------------------------------------------------------------------------

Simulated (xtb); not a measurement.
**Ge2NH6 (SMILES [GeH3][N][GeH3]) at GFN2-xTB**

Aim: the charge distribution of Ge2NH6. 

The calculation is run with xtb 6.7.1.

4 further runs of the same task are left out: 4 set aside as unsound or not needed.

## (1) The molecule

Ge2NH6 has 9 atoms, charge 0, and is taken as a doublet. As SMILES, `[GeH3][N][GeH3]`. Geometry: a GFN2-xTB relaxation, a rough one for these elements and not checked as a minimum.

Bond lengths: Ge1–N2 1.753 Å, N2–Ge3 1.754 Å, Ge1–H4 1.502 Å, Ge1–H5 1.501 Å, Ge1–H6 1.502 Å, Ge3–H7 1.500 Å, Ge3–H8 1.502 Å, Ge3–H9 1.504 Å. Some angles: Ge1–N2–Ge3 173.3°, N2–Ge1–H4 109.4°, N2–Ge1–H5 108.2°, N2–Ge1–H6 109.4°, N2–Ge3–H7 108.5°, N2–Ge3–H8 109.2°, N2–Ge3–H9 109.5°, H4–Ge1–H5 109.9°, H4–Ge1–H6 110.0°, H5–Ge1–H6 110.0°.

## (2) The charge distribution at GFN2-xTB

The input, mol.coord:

------------------------------------------------------------------------

• **EXERCISE**: Top to bottom, set down the whole listing exactly.

• **WORKED SOLUTION**:
Simulated (xtb); not a measurement.
**Ge2NH6 (SMILES [GeH3][N][GeH3]) at GFN2-xTB**

Aim: the charge distribution of Ge2NH6. 

The calculation is run with xtb 6.7.1.

4 further runs of the same task are left out: 4 set aside as unsound or not needed.

## (1) The molecule

Ge2NH6 has 9 atoms, charge 0, and is taken as a doublet. As SMILES, `[GeH3][N][GeH3]`. Geometry: a GFN2-xTB relaxation, a rough one for these elements and not checked as a minimum.

Bond lengths: Ge1–N2 1.753 Å, N2–Ge3 1.754 Å, Ge1–H4 1.502 Å, Ge1–H5 1.501 Å, Ge1–H6 1.502 Å, Ge3–H7 1.500 Å, Ge3–H8 1.502 Å, Ge3–H9 1.504 Å. Some angles: Ge1–N2–Ge3 173.3°, N2–Ge1–H4 109.4°, N2–Ge1–H5 108.2°, N2–Ge1–H6 109.4°, N2–Ge3–H7 108.5°, N2–Ge3–H8 109.2°, N2–Ge3–H9 109.5°, H4–Ge1–H5 109.9°, H4–Ge1–H6 110.0°, H5–Ge1–H6 110.0°.

## (2) The charge distribution at GFN2-xTB

The input, mol.coord:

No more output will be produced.